### Records provided

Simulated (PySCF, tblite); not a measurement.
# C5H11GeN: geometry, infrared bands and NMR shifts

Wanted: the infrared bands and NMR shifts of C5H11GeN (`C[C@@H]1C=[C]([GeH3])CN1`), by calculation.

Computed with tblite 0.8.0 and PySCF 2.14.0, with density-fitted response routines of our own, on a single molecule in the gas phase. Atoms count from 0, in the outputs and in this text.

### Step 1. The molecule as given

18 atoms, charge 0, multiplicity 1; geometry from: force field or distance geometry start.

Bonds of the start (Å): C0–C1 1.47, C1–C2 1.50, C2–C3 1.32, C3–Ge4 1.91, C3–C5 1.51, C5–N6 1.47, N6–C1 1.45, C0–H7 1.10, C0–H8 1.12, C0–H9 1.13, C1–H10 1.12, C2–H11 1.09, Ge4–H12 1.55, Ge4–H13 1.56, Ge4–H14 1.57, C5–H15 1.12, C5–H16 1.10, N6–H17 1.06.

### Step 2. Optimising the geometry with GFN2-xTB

######

Work request — Copy out each line of the material and keep every word unchanged.

Task response —
Simulated (PySCF, tblite); not a measurement.
# C5H11GeN: geometry, infrared bands and NMR shifts

Wanted: the infrared bands and NMR shifts of C5H11GeN (`C[C@@H]1C=[C]([GeH3])CN1`), by calculation.

Computed with tblite 0.8.0 and PySCF 2.14.0, with density-fitted response routines of our own, on a single molecule in the gas phase. Atoms count from 0, in the outputs and in this text.

### Step 1. The molecule as given

18 atoms, charge 0, multiplicity 1; geometry from: force field or distance geometry start.

Bonds of the start (Å): C0–C1 1.47, C1–C2 1.50, C2–C3 1.32, C3–Ge4 1.91, C3–C5 1.51, C5–N6 1.47, N6–C1 1.45, C0–H7 1.10, C0–H8 1.12, C0–H9 1.13, C1–H10 1.12, C2–H11 1.09, Ge4–H12 1.55, Ge4–H13 1.56, Ge4–H14 1.57, C5–H15 1.12, C5–H16 1.10, N6–H17 1.06.

### Step 2. Optimising the geometry with GFN2-xTB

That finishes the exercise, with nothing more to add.